» REQUIRED ACTION
Only an exact reprint of all the data is acceptable.

Start of Block

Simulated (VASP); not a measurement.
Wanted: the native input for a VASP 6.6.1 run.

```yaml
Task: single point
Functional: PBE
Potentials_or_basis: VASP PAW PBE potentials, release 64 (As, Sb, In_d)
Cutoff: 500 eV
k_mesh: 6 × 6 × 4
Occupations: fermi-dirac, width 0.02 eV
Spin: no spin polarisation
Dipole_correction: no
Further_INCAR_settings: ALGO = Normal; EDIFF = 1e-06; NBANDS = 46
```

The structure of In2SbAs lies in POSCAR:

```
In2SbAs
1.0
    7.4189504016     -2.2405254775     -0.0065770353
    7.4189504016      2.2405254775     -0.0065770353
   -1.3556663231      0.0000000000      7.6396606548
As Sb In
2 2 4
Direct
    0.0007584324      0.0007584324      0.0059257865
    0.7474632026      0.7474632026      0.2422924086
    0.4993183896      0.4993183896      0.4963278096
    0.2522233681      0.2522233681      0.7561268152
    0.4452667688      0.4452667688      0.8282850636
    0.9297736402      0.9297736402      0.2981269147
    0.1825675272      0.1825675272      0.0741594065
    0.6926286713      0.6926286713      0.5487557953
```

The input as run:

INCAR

End of Block

» RESULT
Simulated (VASP); not a measurement.
Wanted: the native input for a VASP 6.6.1 run.

```yaml
Task: single point
Functional: PBE
Potentials_or_basis: VASP PAW PBE potentials, release 64 (As, Sb, In_d)
Cutoff: 500 eV
k_mesh: 6 × 6 × 4
Occupations: fermi-dirac, width 0.02 eV
Spin: no spin polarisation
Dipole_correction: no
Further_INCAR_settings: ALGO = Normal; EDIFF = 1e-06; NBANDS = 46
```

The structure of In2SbAs lies in POSCAR:

```
In2SbAs
1.0
    7.4189504016     -2.2405254775     -0.0065770353
    7.4189504016      2.2405254775     -0.0065770353
   -1.3556663231      0.0000000000      7.6396606548
As Sb In
2 2 4
Direct
    0.0007584324      0.0007584324      0.0059257865
    0.7474632026      0.7474632026      0.2422924086
    0.4993183896      0.4993183896      0.4963278096
    0.2522233681      0.2522233681      0.7561268152
    0.4452667688      0.4452667688      0.8282850636
    0.9297736402      0.9297736402      0.2981269147
    0.1825675272      0.1825675272      0.0741594065
    0.6926286713      0.6926286713      0.5487557953
```

The input as run:

INCAR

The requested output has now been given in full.